Activity - Write out again each line of the material below, unchanged, from the first one to the line that holds "# Sc8Sn4Ni8, a".

—————
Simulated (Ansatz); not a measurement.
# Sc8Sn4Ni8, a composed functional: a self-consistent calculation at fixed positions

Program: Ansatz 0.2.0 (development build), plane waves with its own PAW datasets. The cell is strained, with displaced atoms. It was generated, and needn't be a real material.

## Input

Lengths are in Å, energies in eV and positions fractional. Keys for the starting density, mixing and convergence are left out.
—————

Solution -
Simulated (Ansatz); not a measurement.
# Sc8Sn4Ni8, a composed functional: a self-consistent calculation at fixed positions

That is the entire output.